Records supplied
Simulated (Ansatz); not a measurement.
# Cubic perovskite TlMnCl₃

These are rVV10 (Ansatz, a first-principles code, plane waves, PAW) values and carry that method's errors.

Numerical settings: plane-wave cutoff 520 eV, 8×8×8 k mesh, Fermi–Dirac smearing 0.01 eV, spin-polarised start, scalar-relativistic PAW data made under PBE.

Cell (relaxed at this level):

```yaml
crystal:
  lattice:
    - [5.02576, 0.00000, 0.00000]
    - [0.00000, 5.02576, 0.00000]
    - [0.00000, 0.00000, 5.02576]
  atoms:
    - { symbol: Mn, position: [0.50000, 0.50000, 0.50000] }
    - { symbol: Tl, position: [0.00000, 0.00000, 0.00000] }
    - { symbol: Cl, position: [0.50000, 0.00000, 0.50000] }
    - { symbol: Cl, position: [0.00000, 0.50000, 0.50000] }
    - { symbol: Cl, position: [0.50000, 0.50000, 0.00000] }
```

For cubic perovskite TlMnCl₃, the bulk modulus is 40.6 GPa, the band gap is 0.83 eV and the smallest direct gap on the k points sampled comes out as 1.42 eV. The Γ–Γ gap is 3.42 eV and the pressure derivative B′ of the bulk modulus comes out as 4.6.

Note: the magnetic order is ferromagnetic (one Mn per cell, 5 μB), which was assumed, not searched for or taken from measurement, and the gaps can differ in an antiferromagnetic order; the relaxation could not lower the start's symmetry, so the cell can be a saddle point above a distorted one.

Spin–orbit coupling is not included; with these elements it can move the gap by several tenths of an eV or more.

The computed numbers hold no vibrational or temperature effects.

Requirement
Return nothing but the lines from the start of the listing above through the line containing "For cubic perovskite", exactly as given.

Problem solution
Simulated (Ansatz); not a measurement.
# Cubic perovskite TlMnCl₃

These are rVV10 (Ansatz, a first-principles code, plane waves, PAW) values and carry that method's errors.

Numerical settings: plane-wave cutoff 520 eV, 8×8×8 k mesh, Fermi–Dirac smearing 0.01 eV, spin-polarised start, scalar-relativistic PAW data made under PBE.

Cell (relaxed at this level):

```yaml
crystal:
  lattice:
    - [5.02576, 0.00000, 0.00000]
    - [0.00000, 5.02576, 0.00000]
    - [0.00000, 0.00000, 5.02576]
  atoms:
    - { symbol: Mn, position: [0.50000, 0.50000, 0.50000] }
    - { symbol: Tl, position: [0.00000, 0.00000, 0.00000] }
    - { symbol: Cl, position: [0.50000, 0.00000, 0.50000] }
    - { symbol: Cl, position: [0.00000, 0.50000, 0.50000] }
    - { symbol: Cl, position: [0.50000, 0.50000, 0.00000] }
```

For cubic perovskite TlMnCl₃, the bulk modulus is 40.6 GPa, the band gap is 0.83 eV and the smallest direct gap on the k points sampled comes out as 1.42 eV. The Γ–Γ gap is 3.42 eV and the pressure derivative B′ of the bulk modulus comes out as 4.6.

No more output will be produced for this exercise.